*** RECORDS PROVIDED ***

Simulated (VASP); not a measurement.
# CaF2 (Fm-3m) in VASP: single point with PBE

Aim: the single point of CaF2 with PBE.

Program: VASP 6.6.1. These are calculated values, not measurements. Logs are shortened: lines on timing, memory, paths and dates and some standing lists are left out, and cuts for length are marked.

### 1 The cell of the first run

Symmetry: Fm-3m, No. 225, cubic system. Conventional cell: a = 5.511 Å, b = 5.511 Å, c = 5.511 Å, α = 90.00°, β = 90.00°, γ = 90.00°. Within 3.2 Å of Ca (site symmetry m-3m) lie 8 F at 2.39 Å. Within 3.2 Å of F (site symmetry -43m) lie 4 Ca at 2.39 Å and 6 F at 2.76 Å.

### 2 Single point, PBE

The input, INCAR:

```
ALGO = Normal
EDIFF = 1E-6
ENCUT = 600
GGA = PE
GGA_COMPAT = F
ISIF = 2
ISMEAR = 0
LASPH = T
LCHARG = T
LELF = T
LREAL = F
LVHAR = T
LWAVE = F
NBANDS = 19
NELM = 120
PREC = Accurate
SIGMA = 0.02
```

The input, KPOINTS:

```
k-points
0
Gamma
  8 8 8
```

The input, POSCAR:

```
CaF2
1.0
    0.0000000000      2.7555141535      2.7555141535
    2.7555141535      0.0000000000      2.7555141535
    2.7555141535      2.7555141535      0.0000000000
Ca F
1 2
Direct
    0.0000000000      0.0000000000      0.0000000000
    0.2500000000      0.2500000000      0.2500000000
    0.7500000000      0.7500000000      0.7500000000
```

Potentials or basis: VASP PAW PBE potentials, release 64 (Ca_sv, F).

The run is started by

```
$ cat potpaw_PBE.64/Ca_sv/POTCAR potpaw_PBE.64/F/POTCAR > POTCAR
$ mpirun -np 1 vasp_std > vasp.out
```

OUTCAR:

*** End of RECORDS PROVIDED ***

* ASSIGNED TASK *
Beginning of the records through the line with "Aim: the single point of CaF2 with PBE.": return that span exactly and stop there.

* TASK OUTPUT *
Simulated (VASP); not a measurement.
# CaF2 (Fm-3m) in VASP: single point with PBE

Aim: the single point of CaF2 with PBE.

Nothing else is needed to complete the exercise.